ASSIGNMENT
Restate word for word the entries below, starting with the line with "Q: Cell and" and continuing through the line with "The start of". Include both of those lines and no others.

***
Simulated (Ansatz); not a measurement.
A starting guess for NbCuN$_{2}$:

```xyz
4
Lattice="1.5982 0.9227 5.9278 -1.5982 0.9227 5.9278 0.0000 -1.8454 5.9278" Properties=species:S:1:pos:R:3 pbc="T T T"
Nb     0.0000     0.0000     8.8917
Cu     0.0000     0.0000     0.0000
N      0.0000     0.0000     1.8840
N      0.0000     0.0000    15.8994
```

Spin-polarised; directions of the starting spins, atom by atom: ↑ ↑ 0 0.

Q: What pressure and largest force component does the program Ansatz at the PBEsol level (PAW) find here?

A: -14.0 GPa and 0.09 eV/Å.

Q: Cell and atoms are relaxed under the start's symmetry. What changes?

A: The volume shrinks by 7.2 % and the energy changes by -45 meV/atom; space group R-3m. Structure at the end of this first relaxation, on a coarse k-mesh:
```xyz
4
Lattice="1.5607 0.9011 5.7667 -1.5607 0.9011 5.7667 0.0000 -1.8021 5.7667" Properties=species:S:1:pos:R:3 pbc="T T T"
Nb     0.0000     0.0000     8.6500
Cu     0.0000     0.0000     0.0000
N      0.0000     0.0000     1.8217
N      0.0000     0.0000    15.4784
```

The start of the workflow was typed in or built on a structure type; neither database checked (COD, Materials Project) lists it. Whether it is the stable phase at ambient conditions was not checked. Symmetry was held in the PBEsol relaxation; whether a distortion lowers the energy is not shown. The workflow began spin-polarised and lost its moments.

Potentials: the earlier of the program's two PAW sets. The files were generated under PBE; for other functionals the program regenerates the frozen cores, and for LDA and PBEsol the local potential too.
***

WRITTEN RESPONSE
Q: Cell and atoms are relaxed under the start's symmetry. What changes?

A: The volume shrinks by 7.2 % and the energy changes by -45 meV/atom; space group R-3m. Structure at the end of this first relaxation, on a coarse k-mesh:
```xyz
4
Lattice="1.5607 0.9011 5.7667 -1.5607 0.9011 5.7667 0.0000 -1.8021 5.7667" Properties=species:S:1:pos:R:3 pbc="T T T"
Nb     0.0000     0.0000     8.6500
Cu     0.0000     0.0000     0.0000
N      0.0000     0.0000     1.8217
N      0.0000     0.0000    15.4784
```

The start of the workflow was typed in or built on a structure type; neither database checked (COD, Materials Project) lists it. Whether it is the stable phase at ambient conditions was not checked. Symmetry was held in the PBEsol relaxation; whether a distortion lowers the energy is not shown. The workflow began spin-polarised and lost its moments.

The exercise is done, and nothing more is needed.